REQUIRED ACTION: The entries below should be transcribed exactly, every one of them.

[[ INPUT DATA, beginning ]]

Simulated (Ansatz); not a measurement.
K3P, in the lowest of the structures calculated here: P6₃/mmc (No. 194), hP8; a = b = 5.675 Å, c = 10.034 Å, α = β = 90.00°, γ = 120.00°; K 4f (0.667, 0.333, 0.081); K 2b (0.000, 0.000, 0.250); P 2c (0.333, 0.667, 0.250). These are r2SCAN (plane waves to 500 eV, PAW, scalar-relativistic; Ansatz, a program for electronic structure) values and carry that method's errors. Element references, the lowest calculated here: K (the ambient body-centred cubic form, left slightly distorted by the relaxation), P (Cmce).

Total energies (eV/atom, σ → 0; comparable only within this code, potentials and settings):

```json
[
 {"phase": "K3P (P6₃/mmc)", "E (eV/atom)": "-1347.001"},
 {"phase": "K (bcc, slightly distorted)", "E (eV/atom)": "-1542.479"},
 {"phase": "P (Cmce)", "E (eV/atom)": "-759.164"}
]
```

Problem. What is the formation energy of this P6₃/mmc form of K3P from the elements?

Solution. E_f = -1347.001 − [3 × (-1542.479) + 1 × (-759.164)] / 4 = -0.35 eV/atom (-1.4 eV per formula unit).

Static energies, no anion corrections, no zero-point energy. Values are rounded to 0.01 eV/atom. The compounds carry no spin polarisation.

[[ INPUT DATA, end ]]

EXERCISE RESULT:
Simulated (Ansatz); not a measurement.
K3P, in the lowest of the structures calculated here: P6₃/mmc (No. 194), hP8; a = b = 5.675 Å, c = 10.034 Å, α = β = 90.00°, γ = 120.00°; K 4f (0.667, 0.333, 0.081); K 2b (0.000, 0.000, 0.250); P 2c (0.333, 0.667, 0.250). These are r2SCAN (plane waves to 500 eV, PAW, scalar-relativistic; Ansatz, a program for electronic structure) values and carry that method's errors. Element references, the lowest calculated here: K (the ambient body-centred cubic form, left slightly distorted by the relaxation), P (Cmce).

Total energies (eV/atom, σ → 0; comparable only within this code, potentials and settings):

```json
[
 {"phase": "K3P (P6₃/mmc)", "E (eV/atom)": "-1347.001"},
 {"phase": "K (bcc, slightly distorted)", "E (eV/atom)": "-1542.479"},
 {"phase": "P (Cmce)", "E (eV/atom)": "-759.164"}
]
```

Problem. What is the formation energy of this P6₃/mmc form of K3P from the elements?

Solution. E_f = -1347.001 − [3 × (-1542.479) + 1 × (-759.164)] / 4 = -0.35 eV/atom (-1.4 eV per formula unit).

Static energies, no anion corrections, no zero-point energy. Values are rounded to 0.01 eV/atom. The compounds carry no spin polarisation.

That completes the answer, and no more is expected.